▶ **Supplied data**
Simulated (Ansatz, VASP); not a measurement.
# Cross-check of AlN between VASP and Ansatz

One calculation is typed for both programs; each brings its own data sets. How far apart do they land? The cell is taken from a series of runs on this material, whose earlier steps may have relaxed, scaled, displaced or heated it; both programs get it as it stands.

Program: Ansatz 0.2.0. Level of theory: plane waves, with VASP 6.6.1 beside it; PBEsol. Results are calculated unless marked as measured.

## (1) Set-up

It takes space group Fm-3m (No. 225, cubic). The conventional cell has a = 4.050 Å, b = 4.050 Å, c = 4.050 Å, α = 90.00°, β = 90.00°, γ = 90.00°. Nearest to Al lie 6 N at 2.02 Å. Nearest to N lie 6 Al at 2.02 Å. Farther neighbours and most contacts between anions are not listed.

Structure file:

▶ **Required action**
Your task is to output the full set of records exactly as presented.

▶ **Reply**
Simulated (Ansatz, VASP); not a measurement.
# Cross-check of AlN between VASP and Ansatz

One calculation is typed for both programs; each brings its own data sets. How far apart do they land? The cell is taken from a series of runs on this material, whose earlier steps may have relaxed, scaled, displaced or heated it; both programs get it as it stands.

Program: Ansatz 0.2.0. Level of theory: plane waves, with VASP 6.6.1 beside it; PBEsol. Results are calculated unless marked as measured.

## (1) Set-up

It takes space group Fm-3m (No. 225, cubic). The conventional cell has a = 4.050 Å, b = 4.050 Å, c = 4.050 Å, α = 90.00°, β = 90.00°, γ = 90.00°. Nearest to Al lie 6 N at 2.02 Å. Nearest to N lie 6 Al at 2.02 Å. Farther neighbours and most contacts between anions are not listed.

Structure file:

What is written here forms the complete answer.